**Work item**
Every record, down to the last line, must be given again exactly.

**Data records**
+ + + +

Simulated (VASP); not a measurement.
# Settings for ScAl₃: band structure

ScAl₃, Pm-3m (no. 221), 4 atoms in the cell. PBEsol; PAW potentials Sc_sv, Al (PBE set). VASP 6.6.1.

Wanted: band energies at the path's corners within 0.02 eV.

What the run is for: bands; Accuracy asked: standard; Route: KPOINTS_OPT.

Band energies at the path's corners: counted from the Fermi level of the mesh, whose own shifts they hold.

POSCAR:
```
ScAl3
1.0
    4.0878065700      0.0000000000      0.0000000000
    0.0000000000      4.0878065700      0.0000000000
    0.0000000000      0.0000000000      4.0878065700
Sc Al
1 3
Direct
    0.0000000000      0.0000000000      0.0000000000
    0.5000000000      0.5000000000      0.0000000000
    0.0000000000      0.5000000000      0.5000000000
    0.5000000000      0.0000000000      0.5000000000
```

+ + + +

**Solution**
Simulated (VASP); not a measurement.
# Settings for ScAl₃: band structure

ScAl₃, Pm-3m (no. 221), 4 atoms in the cell. PBEsol; PAW potentials Sc_sv, Al (PBE set). VASP 6.6.1.

Wanted: band energies at the path's corners within 0.02 eV.

What the run is for: bands; Accuracy asked: standard; Route: KPOINTS_OPT.

Band energies at the path's corners: counted from the Fermi level of the mesh, whose own shifts they hold.

POSCAR:
```
ScAl3
1.0
    4.0878065700      0.0000000000      0.0000000000
    0.0000000000      4.0878065700      0.0000000000
    0.0000000000      0.0000000000      4.0878065700
Sc Al
1 3
Direct
    0.0000000000      0.0000000000      0.0000000000
    0.5000000000      0.5000000000      0.0000000000
    0.0000000000      0.5000000000      0.5000000000
    0.5000000000      0.0000000000      0.5000000000
```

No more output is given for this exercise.